Work order: What you return should match the records below exactly.

Provided records below:

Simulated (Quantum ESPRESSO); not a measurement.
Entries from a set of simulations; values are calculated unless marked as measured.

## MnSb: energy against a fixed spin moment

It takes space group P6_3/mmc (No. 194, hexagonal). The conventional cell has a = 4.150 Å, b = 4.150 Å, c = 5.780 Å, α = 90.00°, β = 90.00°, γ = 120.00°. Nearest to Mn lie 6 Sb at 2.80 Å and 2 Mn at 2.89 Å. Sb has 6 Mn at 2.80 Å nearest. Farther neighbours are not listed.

End of Provided records.

Response box:
Simulated (Quantum ESPRESSO); not a measurement.
Entries from a set of simulations; values are calculated unless marked as measured.

## MnSb: energy against a fixed spin moment

It takes space group P6_3/mmc (No. 194, hexagonal). The conventional cell has a = 4.150 Å, b = 4.150 Å, c = 5.780 Å, α = 90.00°, β = 90.00°, γ = 120.00°. Nearest to Mn lie 6 Sb at 2.80 Å and 2 Mn at 2.89 Å. Sb has 6 Mn at 2.80 Å nearest. Farther neighbours are not listed.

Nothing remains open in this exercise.